*ACTIVITY:*
Of the lines in the data below, write out exactly those from the one holding "These are results" through the one holding "The zero of", both included.

[[ INFORMATION open ]]

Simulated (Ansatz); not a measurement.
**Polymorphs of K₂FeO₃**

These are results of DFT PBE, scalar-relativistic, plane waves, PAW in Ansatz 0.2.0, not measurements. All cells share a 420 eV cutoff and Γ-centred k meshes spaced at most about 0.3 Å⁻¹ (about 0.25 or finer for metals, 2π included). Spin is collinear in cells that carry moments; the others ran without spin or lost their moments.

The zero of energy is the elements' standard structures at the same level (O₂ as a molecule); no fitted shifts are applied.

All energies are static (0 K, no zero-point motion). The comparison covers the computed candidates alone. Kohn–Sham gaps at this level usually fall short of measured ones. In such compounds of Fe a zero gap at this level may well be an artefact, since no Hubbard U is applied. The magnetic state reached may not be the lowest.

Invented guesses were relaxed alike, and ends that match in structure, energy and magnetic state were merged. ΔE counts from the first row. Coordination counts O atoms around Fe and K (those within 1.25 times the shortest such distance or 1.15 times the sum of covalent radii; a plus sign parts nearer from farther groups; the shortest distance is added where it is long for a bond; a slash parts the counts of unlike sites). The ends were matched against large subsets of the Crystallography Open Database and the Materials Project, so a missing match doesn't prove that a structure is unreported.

[[ INFORMATION closed ]]

*TASK OUTPUT:*
These are results of DFT PBE, scalar-relativistic, plane waves, PAW in Ansatz 0.2.0, not measurements. All cells share a 420 eV cutoff and Γ-centred k meshes spaced at most about 0.3 Å⁻¹ (about 0.25 or finer for metals, 2π included). Spin is collinear in cells that carry moments; the others ran without spin or lost their moments.

The zero of energy is the elements' standard structures at the same level (O₂ as a molecule); no fitted shifts are applied.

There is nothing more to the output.